WORK TASK
Lines from the top of the entries down to the line with "Site moments also" must be set down exactly as they stand, with both ends retained.

RECORDS SHOWN

----------------------------------------

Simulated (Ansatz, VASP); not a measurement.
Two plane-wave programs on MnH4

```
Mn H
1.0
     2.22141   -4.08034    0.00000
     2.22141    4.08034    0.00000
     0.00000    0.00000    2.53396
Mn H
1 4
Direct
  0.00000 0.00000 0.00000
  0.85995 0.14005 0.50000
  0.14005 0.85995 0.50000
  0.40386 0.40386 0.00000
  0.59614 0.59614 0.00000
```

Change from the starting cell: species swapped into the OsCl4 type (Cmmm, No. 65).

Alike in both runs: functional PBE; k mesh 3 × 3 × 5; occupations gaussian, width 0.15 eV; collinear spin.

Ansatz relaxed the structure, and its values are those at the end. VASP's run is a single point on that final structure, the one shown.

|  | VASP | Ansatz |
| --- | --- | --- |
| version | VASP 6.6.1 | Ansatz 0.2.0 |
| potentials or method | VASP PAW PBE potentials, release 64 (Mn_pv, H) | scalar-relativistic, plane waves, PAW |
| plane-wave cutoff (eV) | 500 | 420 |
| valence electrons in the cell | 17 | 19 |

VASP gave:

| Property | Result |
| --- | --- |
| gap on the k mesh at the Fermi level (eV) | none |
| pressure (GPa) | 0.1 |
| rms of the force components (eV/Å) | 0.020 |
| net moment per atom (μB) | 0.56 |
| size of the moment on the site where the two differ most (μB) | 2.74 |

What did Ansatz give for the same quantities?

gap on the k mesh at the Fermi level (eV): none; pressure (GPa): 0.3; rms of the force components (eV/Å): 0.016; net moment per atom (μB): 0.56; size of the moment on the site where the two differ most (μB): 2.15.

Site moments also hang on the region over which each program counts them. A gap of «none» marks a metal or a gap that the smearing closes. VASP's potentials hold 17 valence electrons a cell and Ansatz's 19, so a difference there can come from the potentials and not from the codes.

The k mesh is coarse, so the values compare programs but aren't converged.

----------------------------------------

WRITTEN ANSWER
Simulated (Ansatz, VASP); not a measurement.
Two plane-wave programs on MnH4

```
Mn H
1.0
     2.22141   -4.08034    0.00000
     2.22141    4.08034    0.00000
     0.00000    0.00000    2.53396
Mn H
1 4
Direct
  0.00000 0.00000 0.00000
  0.85995 0.14005 0.50000
  0.14005 0.85995 0.50000
  0.40386 0.40386 0.00000
  0.59614 0.59614 0.00000
```

Change from the starting cell: species swapped into the OsCl4 type (Cmmm, No. 65).

Alike in both runs: functional PBE; k mesh 3 × 3 × 5; occupations gaussian, width 0.15 eV; collinear spin.

Ansatz relaxed the structure, and its values are those at the end. VASP's run is a single point on that final structure, the one shown.

|  | VASP | Ansatz |
| --- | --- | --- |
| version | VASP 6.6.1 | Ansatz 0.2.0 |
| potentials or method | VASP PAW PBE potentials, release 64 (Mn_pv, H) | scalar-relativistic, plane waves, PAW |
| plane-wave cutoff (eV) | 500 | 420 |
| valence electrons in the cell | 17 | 19 |

VASP gave:

| Property | Result |
| --- | --- |
| gap on the k mesh at the Fermi level (eV) | none |
| pressure (GPa) | 0.1 |
| rms of the force components (eV/Å) | 0.020 |
| net moment per atom (μB) | 0.56 |
| size of the moment on the site where the two differ most (μB) | 2.74 |

What did Ansatz give for the same quantities?

gap on the k mesh at the Fermi level (eV): none; pressure (GPa): 0.3; rms of the force components (eV/Å): 0.016; net moment per atom (μB): 0.56; size of the moment on the site where the two differ most (μB): 2.15.

Site moments also hang on the region over which each program counts them. A gap of «none» marks a metal or a gap that the smearing closes. VASP's potentials hold 17 valence electrons a cell and Ansatz's 19, so a difference there can come from the potentials and not from the codes.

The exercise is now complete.